## ASSIGNMENT
Your reply must consist of the data below, reproduced character for character.

┄┄┄┄┄┄

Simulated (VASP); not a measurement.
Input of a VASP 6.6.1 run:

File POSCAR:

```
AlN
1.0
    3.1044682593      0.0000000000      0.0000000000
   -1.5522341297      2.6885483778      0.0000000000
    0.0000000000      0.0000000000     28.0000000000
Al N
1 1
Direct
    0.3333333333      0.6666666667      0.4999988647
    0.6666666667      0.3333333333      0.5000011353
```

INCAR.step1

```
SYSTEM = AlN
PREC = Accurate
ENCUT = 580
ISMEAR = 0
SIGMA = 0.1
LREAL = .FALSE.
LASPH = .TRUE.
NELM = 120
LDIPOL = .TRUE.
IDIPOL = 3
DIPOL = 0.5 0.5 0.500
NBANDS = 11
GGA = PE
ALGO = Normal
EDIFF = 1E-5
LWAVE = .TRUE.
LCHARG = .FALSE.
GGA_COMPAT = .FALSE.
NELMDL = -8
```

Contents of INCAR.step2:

┄┄┄┄┄┄

## WRITTEN SOLUTION
Simulated (VASP); not a measurement.
Input of a VASP 6.6.1 run:

File POSCAR:

```
AlN
1.0
    3.1044682593      0.0000000000      0.0000000000
   -1.5522341297      2.6885483778      0.0000000000
    0.0000000000      0.0000000000     28.0000000000
Al N
1 1
Direct
    0.3333333333      0.6666666667      0.4999988647
    0.6666666667      0.3333333333      0.5000011353
```

INCAR.step1

```
SYSTEM = AlN
PREC = Accurate
ENCUT = 580
ISMEAR = 0
SIGMA = 0.1
LREAL = .FALSE.
LASPH = .TRUE.
NELM = 120
LDIPOL = .TRUE.
IDIPOL = 3
DIPOL = 0.5 0.5 0.500
NBANDS = 11
GGA = PE
ALGO = Normal
EDIFF = 1E-5
LWAVE = .TRUE.
LCHARG = .FALSE.
GGA_COMPAT = .FALSE.
NELMDL = -8
```

Contents of INCAR.step2:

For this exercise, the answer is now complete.